=== Section Start ===
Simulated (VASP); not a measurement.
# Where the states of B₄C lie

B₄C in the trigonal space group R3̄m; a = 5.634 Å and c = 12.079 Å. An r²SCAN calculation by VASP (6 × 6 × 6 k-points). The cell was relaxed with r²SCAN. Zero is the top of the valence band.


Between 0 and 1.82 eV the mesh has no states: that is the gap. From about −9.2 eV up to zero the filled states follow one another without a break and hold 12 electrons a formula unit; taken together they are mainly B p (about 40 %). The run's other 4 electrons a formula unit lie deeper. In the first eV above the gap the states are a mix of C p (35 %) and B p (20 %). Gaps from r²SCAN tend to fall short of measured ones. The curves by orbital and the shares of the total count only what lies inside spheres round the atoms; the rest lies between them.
=== Section End ===

_Brief_
Reproduce the entries exactly. Every word has to stay the same.

_Solution_
Simulated (VASP); not a measurement.
# Where the states of B₄C lie

B₄C in the trigonal space group R3̄m; a = 5.634 Å and c = 12.079 Å. An r²SCAN calculation by VASP (6 × 6 × 6 k-points). The cell was relaxed with r²SCAN. Zero is the top of the valence band.


Between 0 and 1.82 eV the mesh has no states: that is the gap. From about −9.2 eV up to zero the filled states follow one another without a break and hold 12 electrons a formula unit; taken together they are mainly B p (about 40 %). The run's other 4 electrons a formula unit lie deeper. In the first eV above the gap the states are a mix of C p (35 %) and B p (20 %). Gaps from r²SCAN tend to fall short of measured ones. The curves by orbital and the shares of the total count only what lies inside spheres round the atoms; the rest lies between them.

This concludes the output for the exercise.